★ ★ ★ ★ ★ ★ ★

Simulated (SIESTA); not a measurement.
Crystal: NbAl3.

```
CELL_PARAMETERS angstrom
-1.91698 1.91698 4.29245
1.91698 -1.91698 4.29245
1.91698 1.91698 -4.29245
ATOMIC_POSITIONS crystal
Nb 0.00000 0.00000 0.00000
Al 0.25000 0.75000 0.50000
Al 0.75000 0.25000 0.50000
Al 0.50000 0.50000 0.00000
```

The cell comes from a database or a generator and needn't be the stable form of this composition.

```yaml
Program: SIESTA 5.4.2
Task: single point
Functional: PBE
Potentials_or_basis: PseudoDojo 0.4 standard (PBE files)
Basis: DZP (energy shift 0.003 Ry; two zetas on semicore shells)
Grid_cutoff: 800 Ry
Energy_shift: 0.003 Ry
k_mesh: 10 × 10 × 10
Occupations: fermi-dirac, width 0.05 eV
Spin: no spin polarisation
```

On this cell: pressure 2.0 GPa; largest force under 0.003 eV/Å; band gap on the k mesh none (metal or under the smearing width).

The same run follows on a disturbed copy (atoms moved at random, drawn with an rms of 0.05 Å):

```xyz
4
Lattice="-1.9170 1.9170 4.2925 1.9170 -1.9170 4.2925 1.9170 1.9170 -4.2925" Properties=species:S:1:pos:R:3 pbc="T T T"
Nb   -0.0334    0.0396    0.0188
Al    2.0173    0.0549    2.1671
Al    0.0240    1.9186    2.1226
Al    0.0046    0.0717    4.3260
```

★ ★ ★ ★ ★ ★ ★

REQUIRED ACTION:
Can you give every line above again, exactly as written?

WRITTEN ANSWER:
Simulated (SIESTA); not a measurement.
Crystal: NbAl3.

```
CELL_PARAMETERS angstrom
-1.91698 1.91698 4.29245
1.91698 -1.91698 4.29245
1.91698 1.91698 -4.29245
ATOMIC_POSITIONS crystal
Nb 0.00000 0.00000 0.00000
Al 0.25000 0.75000 0.50000
Al 0.75000 0.25000 0.50000
Al 0.50000 0.50000 0.00000
```

The cell comes from a database or a generator and needn't be the stable form of this composition.

```yaml
Program: SIESTA 5.4.2
Task: single point
Functional: PBE
Potentials_or_basis: PseudoDojo 0.4 standard (PBE files)
Basis: DZP (energy shift 0.003 Ry; two zetas on semicore shells)
Grid_cutoff: 800 Ry
Energy_shift: 0.003 Ry
k_mesh: 10 × 10 × 10
Occupations: fermi-dirac, width 0.05 eV
Spin: no spin polarisation
```

On this cell: pressure 2.0 GPa; largest force under 0.003 eV/Å; band gap on the k mesh none (metal or under the smearing width).

The same run follows on a disturbed copy (atoms moved at random, drawn with an rms of 0.05 Å):

```xyz
4
Lattice="-1.9170 1.9170 4.2925 1.9170 -1.9170 4.2925 1.9170 1.9170 -4.2925" Properties=species:S:1:pos:R:3 pbc="T T T"
Nb   -0.0334    0.0396    0.0188
Al    2.0173    0.0549    2.1671
Al    0.0240    1.9186    2.1226
Al    0.0046    0.0717    4.3260
```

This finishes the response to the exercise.